[Start of Attachment]

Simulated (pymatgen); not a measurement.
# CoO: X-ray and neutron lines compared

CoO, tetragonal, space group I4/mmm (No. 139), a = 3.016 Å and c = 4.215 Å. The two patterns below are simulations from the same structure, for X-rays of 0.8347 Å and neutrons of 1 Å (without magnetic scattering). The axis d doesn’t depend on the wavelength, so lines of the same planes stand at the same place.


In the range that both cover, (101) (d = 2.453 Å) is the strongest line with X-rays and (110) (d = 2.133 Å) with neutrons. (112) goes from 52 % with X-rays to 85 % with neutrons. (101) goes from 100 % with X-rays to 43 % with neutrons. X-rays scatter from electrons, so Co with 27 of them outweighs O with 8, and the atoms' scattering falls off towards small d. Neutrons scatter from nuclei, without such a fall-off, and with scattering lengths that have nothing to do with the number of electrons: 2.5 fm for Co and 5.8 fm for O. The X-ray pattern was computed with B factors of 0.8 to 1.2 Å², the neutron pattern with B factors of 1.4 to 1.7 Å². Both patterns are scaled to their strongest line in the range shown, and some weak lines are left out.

[End of Attachment]

REQUIREMENT: All of the records must be repeated exactly.

REPLY:
Simulated (pymatgen); not a measurement.
# CoO: X-ray and neutron lines compared

CoO, tetragonal, space group I4/mmm (No. 139), a = 3.016 Å and c = 4.215 Å. The two patterns below are simulations from the same structure, for X-rays of 0.8347 Å and neutrons of 1 Å (without magnetic scattering). The axis d doesn’t depend on the wavelength, so lines of the same planes stand at the same place.


In the range that both cover, (101) (d = 2.453 Å) is the strongest line with X-rays and (110) (d = 2.133 Å) with neutrons. (112) goes from 52 % with X-rays to 85 % with neutrons. (101) goes from 100 % with X-rays to 43 % with neutrons. X-rays scatter from electrons, so Co with 27 of them outweighs O with 8, and the atoms' scattering falls off towards small d. Neutrons scatter from nuclei, without such a fall-off, and with scattering lengths that have nothing to do with the number of electrons: 2.5 fm for Co and 5.8 fm for O. The X-ray pattern was computed with B factors of 0.8 to 1.2 Å², the neutron pattern with B factors of 1.4 to 1.7 Å². Both patterns are scaled to their strongest line in the range shown, and some weak lines are left out.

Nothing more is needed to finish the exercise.